Dataset excerpts
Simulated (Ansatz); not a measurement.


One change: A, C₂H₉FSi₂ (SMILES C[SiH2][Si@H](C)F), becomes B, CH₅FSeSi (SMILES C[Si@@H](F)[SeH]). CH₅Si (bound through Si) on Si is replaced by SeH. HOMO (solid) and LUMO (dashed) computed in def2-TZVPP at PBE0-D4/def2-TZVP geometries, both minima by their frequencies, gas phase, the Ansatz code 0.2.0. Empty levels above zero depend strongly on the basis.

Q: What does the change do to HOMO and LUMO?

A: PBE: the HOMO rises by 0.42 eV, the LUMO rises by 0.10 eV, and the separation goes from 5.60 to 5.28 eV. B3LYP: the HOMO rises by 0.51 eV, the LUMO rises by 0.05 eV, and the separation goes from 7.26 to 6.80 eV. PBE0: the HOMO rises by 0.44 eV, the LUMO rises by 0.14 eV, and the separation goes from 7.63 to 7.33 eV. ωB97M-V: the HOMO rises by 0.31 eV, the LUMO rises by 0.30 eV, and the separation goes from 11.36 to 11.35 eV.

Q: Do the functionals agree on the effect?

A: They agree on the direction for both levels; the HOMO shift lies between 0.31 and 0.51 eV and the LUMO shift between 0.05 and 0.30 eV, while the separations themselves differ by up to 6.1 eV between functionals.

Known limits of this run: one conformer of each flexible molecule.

Work task
Transcribe the full listing, matching it exactly.

Your solution
Simulated (Ansatz); not a measurement.


One change: A, C₂H₉FSi₂ (SMILES C[SiH2][Si@H](C)F), becomes B, CH₅FSeSi (SMILES C[Si@@H](F)[SeH]). CH₅Si (bound through Si) on Si is replaced by SeH. HOMO (solid) and LUMO (dashed) computed in def2-TZVPP at PBE0-D4/def2-TZVP geometries, both minima by their frequencies, gas phase, the Ansatz code 0.2.0. Empty levels above zero depend strongly on the basis.

Q: What does the change do to HOMO and LUMO?

A: PBE: the HOMO rises by 0.42 eV, the LUMO rises by 0.10 eV, and the separation goes from 5.60 to 5.28 eV. B3LYP: the HOMO rises by 0.51 eV, the LUMO rises by 0.05 eV, and the separation goes from 7.26 to 6.80 eV. PBE0: the HOMO rises by 0.44 eV, the LUMO rises by 0.14 eV, and the separation goes from 7.63 to 7.33 eV. ωB97M-V: the HOMO rises by 0.31 eV, the LUMO rises by 0.30 eV, and the separation goes from 11.36 to 11.35 eV.

Q: Do the functionals agree on the effect?

A: They agree on the direction for both levels; the HOMO shift lies between 0.31 and 0.51 eV and the LUMO shift between 0.05 and 0.30 eV, while the separations themselves differ by up to 6.1 eV between functionals.

Known limits of this run: one conformer of each flexible molecule.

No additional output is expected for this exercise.